### [Required action]
If a line contains "Symmetry: F-43m, No.", it is the last one to write out; begin with the first line of the records and copy each exactly.

★ ★ ★ ★ ★
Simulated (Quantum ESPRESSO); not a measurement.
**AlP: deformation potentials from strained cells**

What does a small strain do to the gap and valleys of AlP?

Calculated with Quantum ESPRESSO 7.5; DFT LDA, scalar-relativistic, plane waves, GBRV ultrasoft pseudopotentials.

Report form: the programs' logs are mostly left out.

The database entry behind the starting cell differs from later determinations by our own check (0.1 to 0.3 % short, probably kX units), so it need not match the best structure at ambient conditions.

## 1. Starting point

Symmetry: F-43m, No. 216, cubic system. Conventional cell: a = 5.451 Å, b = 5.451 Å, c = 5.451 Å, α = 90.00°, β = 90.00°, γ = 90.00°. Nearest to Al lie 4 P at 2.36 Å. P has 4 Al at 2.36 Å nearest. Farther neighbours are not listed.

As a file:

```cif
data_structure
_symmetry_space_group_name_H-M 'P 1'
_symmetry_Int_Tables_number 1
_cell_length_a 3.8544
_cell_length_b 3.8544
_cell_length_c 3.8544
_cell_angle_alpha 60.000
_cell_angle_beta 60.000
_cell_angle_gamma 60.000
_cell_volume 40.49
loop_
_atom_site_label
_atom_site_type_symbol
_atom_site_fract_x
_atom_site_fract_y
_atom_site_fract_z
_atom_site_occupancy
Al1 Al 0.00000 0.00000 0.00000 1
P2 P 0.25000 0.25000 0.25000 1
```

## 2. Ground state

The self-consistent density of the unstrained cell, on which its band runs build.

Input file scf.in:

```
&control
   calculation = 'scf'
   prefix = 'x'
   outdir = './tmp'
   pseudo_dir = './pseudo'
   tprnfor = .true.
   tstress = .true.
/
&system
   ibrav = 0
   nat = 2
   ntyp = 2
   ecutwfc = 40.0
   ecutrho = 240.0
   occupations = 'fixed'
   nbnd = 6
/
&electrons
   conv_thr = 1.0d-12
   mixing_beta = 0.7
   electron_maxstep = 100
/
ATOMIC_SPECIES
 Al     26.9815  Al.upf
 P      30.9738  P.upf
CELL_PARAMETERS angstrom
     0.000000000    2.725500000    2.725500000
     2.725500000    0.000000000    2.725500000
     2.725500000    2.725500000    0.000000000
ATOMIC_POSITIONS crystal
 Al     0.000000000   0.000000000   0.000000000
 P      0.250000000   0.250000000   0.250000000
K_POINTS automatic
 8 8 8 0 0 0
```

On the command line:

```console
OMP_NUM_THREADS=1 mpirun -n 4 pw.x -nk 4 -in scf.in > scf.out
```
★ ★ ★ ★ ★

### [Exercise result]
Simulated (Quantum ESPRESSO); not a measurement.
**AlP: deformation potentials from strained cells**

What does a small strain do to the gap and valleys of AlP?

Calculated with Quantum ESPRESSO 7.5; DFT LDA, scalar-relativistic, plane waves, GBRV ultrasoft pseudopotentials.

Report form: the programs' logs are mostly left out.

The database entry behind the starting cell differs from later determinations by our own check (0.1 to 0.3 % short, probably kX units), so it need not match the best structure at ambient conditions.

## 1. Starting point

Symmetry: F-43m, No. 216, cubic system. Conventional cell: a = 5.451 Å, b = 5.451 Å, c = 5.451 Å, α = 90.00°, β = 90.00°, γ = 90.00°. Nearest to Al lie 4 P at 2.36 Å. P has 4 Al at 2.36 Å nearest. Farther neighbours are not listed.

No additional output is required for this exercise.